━━━━━━━━━━

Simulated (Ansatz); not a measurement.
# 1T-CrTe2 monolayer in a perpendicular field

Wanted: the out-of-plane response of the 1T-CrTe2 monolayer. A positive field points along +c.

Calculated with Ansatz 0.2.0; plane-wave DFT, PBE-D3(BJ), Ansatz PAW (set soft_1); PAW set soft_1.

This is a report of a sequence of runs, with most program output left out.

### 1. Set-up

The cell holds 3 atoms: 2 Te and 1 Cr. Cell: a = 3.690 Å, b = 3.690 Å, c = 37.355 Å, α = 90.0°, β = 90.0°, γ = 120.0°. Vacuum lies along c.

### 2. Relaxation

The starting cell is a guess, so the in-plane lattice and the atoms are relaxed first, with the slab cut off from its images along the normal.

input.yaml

━━━━━━━━━━

Work task:
Copy the listing word for word.

Written response:
Simulated (Ansatz); not a measurement.
# 1T-CrTe2 monolayer in a perpendicular field

Wanted: the out-of-plane response of the 1T-CrTe2 monolayer. A positive field points along +c.

Calculated with Ansatz 0.2.0; plane-wave DFT, PBE-D3(BJ), Ansatz PAW (set soft_1); PAW set soft_1.

This is a report of a sequence of runs, with most program output left out.

### 1. Set-up

The cell holds 3 atoms: 2 Te and 1 Cr. Cell: a = 3.690 Å, b = 3.690 Å, c = 37.355 Å, α = 90.0°, β = 90.0°, γ = 120.0°. Vacuum lies along c.

### 2. Relaxation

The starting cell is a guess, so the in-plane lattice and the atoms are relaxed first, with the slab cut off from its images along the normal.

input.yaml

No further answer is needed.